### [WORK REQUEST]
Repeat all the data that appears below, keeping it exact.

PROVIDED MATERIAL: Begin

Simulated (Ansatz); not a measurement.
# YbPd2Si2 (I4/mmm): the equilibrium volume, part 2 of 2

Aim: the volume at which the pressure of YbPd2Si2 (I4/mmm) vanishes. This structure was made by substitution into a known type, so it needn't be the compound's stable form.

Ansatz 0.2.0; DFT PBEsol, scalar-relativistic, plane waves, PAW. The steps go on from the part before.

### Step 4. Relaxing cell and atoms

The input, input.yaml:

PROVIDED MATERIAL: End

### [EXERCISE RESPONSE]
Simulated (Ansatz); not a measurement.
# YbPd2Si2 (I4/mmm): the equilibrium volume, part 2 of 2

Aim: the volume at which the pressure of YbPd2Si2 (I4/mmm) vanishes. This structure was made by substitution into a known type, so it needn't be the compound's stable form.

Ansatz 0.2.0; DFT PBEsol, scalar-relativistic, plane waves, PAW. The steps go on from the part before.

### Step 4. Relaxing cell and atoms

The input, input.yaml:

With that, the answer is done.